______________________________
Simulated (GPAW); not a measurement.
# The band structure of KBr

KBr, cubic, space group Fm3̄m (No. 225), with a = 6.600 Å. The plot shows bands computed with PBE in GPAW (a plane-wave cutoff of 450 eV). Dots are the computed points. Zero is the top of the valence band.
______________________________

Work instruction: Transcribe every record above exactly as written.

Solution:
Simulated (GPAW); not a measurement.
# The band structure of KBr

KBr, cubic, space group Fm3̄m (No. 225), with a = 6.600 Å. The plot shows bands computed with PBE in GPAW (a plane-wave cutoff of 450 eV). Dots are the computed points. Zero is the top of the valence band.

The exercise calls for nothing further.